Repeat exactly what appears from the opening line of the listing to the line with "-0.305 | 0.480 | … | … |", inclusive.

────────────────

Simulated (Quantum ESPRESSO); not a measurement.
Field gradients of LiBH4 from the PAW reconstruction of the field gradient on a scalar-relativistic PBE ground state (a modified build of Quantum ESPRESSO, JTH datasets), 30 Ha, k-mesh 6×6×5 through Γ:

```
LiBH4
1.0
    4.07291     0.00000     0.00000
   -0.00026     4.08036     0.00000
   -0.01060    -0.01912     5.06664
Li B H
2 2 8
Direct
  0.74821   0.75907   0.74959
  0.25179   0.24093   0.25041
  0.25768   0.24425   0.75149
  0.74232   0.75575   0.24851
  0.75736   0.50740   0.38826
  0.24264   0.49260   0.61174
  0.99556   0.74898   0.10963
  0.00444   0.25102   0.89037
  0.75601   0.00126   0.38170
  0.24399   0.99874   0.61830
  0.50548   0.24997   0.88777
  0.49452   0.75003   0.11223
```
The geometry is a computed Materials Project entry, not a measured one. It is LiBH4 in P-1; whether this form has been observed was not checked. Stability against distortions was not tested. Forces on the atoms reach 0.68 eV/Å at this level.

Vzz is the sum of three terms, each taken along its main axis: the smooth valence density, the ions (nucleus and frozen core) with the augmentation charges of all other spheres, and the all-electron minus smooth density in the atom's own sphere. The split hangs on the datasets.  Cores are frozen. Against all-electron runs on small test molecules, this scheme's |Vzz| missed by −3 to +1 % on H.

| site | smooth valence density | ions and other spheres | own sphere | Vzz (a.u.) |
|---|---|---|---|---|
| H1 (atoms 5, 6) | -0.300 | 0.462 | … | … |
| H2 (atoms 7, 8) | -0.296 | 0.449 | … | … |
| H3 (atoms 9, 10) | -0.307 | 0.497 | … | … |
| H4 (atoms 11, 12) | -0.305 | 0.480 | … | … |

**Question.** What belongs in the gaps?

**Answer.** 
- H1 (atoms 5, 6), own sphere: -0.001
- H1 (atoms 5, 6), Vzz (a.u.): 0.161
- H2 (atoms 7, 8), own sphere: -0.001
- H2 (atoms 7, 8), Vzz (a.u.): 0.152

────────────────

Response area =
Simulated (Quantum ESPRESSO); not a measurement.
Field gradients of LiBH4 from the PAW reconstruction of the field gradient on a scalar-relativistic PBE ground state (a modified build of Quantum ESPRESSO, JTH datasets), 30 Ha, k-mesh 6×6×5 through Γ:

```
LiBH4
1.0
    4.07291     0.00000     0.00000
   -0.00026     4.08036     0.00000
   -0.01060    -0.01912     5.06664
Li B H
2 2 8
Direct
  0.74821   0.75907   0.74959
  0.25179   0.24093   0.25041
  0.25768   0.24425   0.75149
  0.74232   0.75575   0.24851
  0.75736   0.50740   0.38826
  0.24264   0.49260   0.61174
  0.99556   0.74898   0.10963
  0.00444   0.25102   0.89037
  0.75601   0.00126   0.38170
  0.24399   0.99874   0.61830
  0.50548   0.24997   0.88777
  0.49452   0.75003   0.11223
```
The geometry is a computed Materials Project entry, not a measured one. It is LiBH4 in P-1; whether this form has been observed was not checked. Stability against distortions was not tested. Forces on the atoms reach 0.68 eV/Å at this level.

Vzz is the sum of three terms, each taken along its main axis: the smooth valence density, the ions (nucleus and frozen core) with the augmentation charges of all other spheres, and the all-electron minus smooth density in the atom's own sphere. The split hangs on the datasets.  Cores are frozen. Against all-electron runs on small test molecules, this scheme's |Vzz| missed by −3 to +1 % on H.

| site | smooth valence density | ions and other spheres | own sphere | Vzz (a.u.) |
|---|---|---|---|---|
| H1 (atoms 5, 6) | -0.300 | 0.462 | … | … |
| H2 (atoms 7, 8) | -0.296 | 0.449 | … | … |
| H3 (atoms 9, 10) | -0.307 | 0.497 | … | … |
| H4 (atoms 11, 12) | -0.305 | 0.480 | … | … |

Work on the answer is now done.